> **DATA EXCERPTS**:
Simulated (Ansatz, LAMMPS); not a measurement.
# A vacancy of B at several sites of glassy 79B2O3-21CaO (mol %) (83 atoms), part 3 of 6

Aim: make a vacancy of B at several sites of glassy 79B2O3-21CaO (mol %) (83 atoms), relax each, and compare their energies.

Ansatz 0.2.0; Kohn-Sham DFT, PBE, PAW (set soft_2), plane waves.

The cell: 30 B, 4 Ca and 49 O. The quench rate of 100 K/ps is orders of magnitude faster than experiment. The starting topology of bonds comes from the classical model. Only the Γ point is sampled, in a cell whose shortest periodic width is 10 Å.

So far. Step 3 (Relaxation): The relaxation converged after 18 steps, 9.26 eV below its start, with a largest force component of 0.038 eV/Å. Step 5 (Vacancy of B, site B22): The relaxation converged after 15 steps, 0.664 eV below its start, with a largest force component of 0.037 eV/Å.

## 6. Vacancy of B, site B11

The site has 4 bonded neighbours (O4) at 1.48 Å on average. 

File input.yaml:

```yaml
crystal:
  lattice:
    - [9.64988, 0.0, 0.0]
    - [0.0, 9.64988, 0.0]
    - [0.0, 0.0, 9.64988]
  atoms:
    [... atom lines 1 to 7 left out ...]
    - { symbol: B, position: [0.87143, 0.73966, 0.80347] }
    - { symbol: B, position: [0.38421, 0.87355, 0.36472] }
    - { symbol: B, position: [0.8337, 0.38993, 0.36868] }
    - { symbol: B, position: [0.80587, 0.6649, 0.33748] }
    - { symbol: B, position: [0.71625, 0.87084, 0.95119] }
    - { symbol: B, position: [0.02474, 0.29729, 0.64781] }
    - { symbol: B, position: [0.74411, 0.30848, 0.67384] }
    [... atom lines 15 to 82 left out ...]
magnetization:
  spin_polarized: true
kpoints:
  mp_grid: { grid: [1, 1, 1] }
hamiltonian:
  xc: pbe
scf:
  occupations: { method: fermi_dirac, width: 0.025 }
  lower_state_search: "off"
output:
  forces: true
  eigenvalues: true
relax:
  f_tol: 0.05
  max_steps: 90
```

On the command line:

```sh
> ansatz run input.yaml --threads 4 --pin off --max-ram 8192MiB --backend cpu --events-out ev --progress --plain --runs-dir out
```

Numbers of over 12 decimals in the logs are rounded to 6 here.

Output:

> **WORK REQUEST**:
Output only the lines from the top of the entries through the one holding "Ansatz 0.2.0; Kohn-Sham", copied exactly.

> **RESPONSE BOX**:
Simulated (Ansatz, LAMMPS); not a measurement.
# A vacancy of B at several sites of glassy 79B2O3-21CaO (mol %) (83 atoms), part 3 of 6

Aim: make a vacancy of B at several sites of glassy 79B2O3-21CaO (mol %) (83 atoms), relax each, and compare their energies.

Ansatz 0.2.0; Kohn-Sham DFT, PBE, PAW (set soft_2), plane waves.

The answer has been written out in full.